Work instruction: From the listing below, copy only the lines running from the line that contains "Per formula unit" to the line that contains "Spin-orbit coupling is", both included.

Excerpted records:
------------
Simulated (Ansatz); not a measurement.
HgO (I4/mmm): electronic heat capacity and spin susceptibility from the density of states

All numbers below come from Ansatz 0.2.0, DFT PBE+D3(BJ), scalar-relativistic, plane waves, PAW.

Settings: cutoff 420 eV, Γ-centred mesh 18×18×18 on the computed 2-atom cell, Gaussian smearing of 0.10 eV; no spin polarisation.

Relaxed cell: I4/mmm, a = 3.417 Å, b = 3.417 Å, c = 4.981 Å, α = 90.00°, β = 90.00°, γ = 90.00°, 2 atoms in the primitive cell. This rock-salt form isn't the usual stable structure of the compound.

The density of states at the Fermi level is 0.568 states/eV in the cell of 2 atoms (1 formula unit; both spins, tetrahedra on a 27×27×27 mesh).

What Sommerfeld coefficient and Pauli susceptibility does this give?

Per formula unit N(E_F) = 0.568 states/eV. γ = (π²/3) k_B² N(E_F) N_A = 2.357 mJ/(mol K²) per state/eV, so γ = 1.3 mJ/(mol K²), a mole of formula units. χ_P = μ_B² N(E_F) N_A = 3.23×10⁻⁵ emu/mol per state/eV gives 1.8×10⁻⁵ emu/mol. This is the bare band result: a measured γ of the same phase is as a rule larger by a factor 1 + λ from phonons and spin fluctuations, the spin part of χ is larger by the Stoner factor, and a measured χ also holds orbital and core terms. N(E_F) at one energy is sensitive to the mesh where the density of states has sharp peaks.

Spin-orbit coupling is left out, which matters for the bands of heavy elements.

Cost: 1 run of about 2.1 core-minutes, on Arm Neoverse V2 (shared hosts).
------------

Answer box:
Per formula unit N(E_F) = 0.568 states/eV. γ = (π²/3) k_B² N(E_F) N_A = 2.357 mJ/(mol K²) per state/eV, so γ = 1.3 mJ/(mol K²), a mole of formula units. χ_P = μ_B² N(E_F) N_A = 3.23×10⁻⁵ emu/mol per state/eV gives 1.8×10⁻⁵ emu/mol. This is the bare band result: a measured γ of the same phase is as a rule larger by a factor 1 + λ from phonons and spin fluctuations, the spin part of χ is larger by the Stoner factor, and a measured χ also holds orbital and core terms. N(E_F) at one energy is sensitive to the mesh where the density of states has sharp peaks.

Spin-orbit coupling is left out, which matters for the bands of heavy elements.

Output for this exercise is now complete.